■ **BRIEF**: Line by line, reproduce the records exactly.

■ **GIVEN DATA**:

········

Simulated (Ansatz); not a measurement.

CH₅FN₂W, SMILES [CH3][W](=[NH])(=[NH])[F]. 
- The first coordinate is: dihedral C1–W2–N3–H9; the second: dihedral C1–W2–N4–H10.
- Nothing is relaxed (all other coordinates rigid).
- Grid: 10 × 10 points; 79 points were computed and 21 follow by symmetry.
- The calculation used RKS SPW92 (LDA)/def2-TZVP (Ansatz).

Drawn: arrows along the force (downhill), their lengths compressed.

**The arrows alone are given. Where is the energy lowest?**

········

■ **WRITTEN ANSWER**:
Simulated (Ansatz); not a measurement.

CH₅FN₂W, SMILES [CH3][W](=[NH])(=[NH])[F]. 
- The first coordinate is: dihedral C1–W2–N3–H9; the second: dihedral C1–W2–N4–H10.
- Nothing is relaxed (all other coordinates rigid).
- Grid: 10 × 10 points; 79 points were computed and 21 follow by symmetry.
- The calculation used RKS SPW92 (LDA)/def2-TZVP (Ansatz).

Drawn: arrows along the force (downhill), their lengths compressed.

**The arrows alone are given. Where is the energy lowest?**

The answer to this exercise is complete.